::: DATA LISTING :::

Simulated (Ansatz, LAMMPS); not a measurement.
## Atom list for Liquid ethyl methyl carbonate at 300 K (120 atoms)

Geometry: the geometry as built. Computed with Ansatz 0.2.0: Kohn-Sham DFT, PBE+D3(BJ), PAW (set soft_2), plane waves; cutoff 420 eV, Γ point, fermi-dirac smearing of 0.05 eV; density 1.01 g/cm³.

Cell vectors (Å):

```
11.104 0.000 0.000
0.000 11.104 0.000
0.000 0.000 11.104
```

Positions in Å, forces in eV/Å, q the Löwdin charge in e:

:::

◆ REQUIRED ACTION:
Exactly as they appear, please write out the lines from the opening of the listing above down to the line containing "Geometry: the geometry", with both end lines included.

◆ TASK SOLUTION:
Simulated (Ansatz, LAMMPS); not a measurement.
## Atom list for Liquid ethyl methyl carbonate at 300 K (120 atoms)

Geometry: the geometry as built. Computed with Ansatz 0.2.0: Kohn-Sham DFT, PBE+D3(BJ), PAW (set soft_2), plane waves; cutoff 420 eV, Γ point, fermi-dirac smearing of 0.05 eV; density 1.01 g/cm³.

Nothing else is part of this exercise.